» **Entries provided**
※ ※ ※
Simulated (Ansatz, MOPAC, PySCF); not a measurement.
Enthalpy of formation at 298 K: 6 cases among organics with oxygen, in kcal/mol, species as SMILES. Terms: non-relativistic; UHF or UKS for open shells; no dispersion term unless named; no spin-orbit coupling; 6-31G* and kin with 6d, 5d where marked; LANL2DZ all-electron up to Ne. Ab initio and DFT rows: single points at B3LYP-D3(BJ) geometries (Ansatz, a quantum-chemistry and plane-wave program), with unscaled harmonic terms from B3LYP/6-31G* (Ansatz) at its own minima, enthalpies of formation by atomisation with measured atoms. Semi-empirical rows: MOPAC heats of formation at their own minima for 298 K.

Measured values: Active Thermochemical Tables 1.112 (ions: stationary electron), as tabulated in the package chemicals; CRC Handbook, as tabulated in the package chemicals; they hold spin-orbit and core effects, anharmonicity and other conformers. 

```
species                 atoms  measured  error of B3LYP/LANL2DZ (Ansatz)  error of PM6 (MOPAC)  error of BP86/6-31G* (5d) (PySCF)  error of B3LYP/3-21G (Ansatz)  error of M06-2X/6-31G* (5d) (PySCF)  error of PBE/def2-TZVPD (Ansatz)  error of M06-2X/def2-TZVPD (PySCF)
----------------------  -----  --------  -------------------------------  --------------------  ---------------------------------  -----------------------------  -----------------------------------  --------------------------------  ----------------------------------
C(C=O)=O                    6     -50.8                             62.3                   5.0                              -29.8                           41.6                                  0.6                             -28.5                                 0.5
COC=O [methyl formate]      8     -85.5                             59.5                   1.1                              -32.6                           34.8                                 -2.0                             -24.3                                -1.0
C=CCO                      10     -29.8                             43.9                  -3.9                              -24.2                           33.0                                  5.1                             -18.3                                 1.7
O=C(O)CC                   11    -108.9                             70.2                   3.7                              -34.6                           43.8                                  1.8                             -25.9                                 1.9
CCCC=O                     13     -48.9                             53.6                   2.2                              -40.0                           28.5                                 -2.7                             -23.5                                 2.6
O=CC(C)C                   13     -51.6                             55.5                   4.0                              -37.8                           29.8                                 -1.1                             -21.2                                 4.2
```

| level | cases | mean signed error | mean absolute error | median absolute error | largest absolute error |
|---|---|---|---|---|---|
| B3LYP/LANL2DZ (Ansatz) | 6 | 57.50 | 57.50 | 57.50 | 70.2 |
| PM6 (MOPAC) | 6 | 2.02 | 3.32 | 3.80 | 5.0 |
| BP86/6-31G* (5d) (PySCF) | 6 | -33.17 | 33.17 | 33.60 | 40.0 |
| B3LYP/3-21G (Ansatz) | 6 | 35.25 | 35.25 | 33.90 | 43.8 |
※ ※ ※

» **Activity**
Begin with the line above that has "3.80 | 5.0 |" and continue through the line that has "33.60 | 40.0 |", setting each one down exactly. Stop there.

» **Task result**
| PM6 (MOPAC) | 6 | 2.02 | 3.32 | 3.80 | 5.0 |
| BP86/6-31G* (5d) (PySCF) | 6 | -33.17 | 33.17 | 33.60 | 40.0 |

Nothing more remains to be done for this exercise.